*** Opening EXTRACTED DATA ***

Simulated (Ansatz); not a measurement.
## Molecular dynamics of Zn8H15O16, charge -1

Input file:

*** Closing EXTRACTED DATA ***

■ WORK TASK: Beginning with the first line, transcribe the complete listing exactly.

■ TASK SOLUTION:
Simulated (Ansatz); not a measurement.
## Molecular dynamics of Zn8H15O16, charge -1

Input file:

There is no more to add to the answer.